## Work order
Each entry should be written out once more, exactly as given below.

## Entries shown
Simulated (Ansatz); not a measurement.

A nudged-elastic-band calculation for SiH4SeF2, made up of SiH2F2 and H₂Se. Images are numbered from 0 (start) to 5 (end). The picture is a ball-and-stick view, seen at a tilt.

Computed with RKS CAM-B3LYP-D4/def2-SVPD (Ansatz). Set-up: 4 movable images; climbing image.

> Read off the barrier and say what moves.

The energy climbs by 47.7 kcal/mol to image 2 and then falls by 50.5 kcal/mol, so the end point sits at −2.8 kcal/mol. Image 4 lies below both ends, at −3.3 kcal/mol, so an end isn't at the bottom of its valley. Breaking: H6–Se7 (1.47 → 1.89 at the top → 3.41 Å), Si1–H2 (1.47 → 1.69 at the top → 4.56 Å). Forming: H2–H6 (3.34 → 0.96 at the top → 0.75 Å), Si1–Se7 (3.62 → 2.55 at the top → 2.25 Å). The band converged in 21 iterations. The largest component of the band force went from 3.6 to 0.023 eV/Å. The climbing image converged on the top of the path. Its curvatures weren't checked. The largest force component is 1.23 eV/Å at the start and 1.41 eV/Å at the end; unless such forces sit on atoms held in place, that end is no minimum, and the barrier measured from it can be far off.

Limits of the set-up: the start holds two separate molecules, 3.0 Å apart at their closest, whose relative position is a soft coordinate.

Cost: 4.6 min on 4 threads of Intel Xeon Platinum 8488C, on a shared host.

## Response area
Simulated (Ansatz); not a measurement.

A nudged-elastic-band calculation for SiH4SeF2, made up of SiH2F2 and H₂Se. Images are numbered from 0 (start) to 5 (end). The picture is a ball-and-stick view, seen at a tilt.

Computed with RKS CAM-B3LYP-D4/def2-SVPD (Ansatz). Set-up: 4 movable images; climbing image.

> Read off the barrier and say what moves.

The energy climbs by 47.7 kcal/mol to image 2 and then falls by 50.5 kcal/mol, so the end point sits at −2.8 kcal/mol. Image 4 lies below both ends, at −3.3 kcal/mol, so an end isn't at the bottom of its valley. Breaking: H6–Se7 (1.47 → 1.89 at the top → 3.41 Å), Si1–H2 (1.47 → 1.69 at the top → 4.56 Å). Forming: H2–H6 (3.34 → 0.96 at the top → 0.75 Å), Si1–Se7 (3.62 → 2.55 at the top → 2.25 Å). The band converged in 21 iterations. The largest component of the band force went from 3.6 to 0.023 eV/Å. The climbing image converged on the top of the path. Its curvatures weren't checked. The largest force component is 1.23 eV/Å at the start and 1.41 eV/Å at the end; unless such forces sit on atoms held in place, that end is no minimum, and the barrier measured from it can be far off.

Limits of the set-up: the start holds two separate molecules, 3.0 Å apart at their closest, whose relative position is a soft coordinate.

Cost: 4.6 min on 4 threads of Intel Xeon Platinum 8488C, on a shared host.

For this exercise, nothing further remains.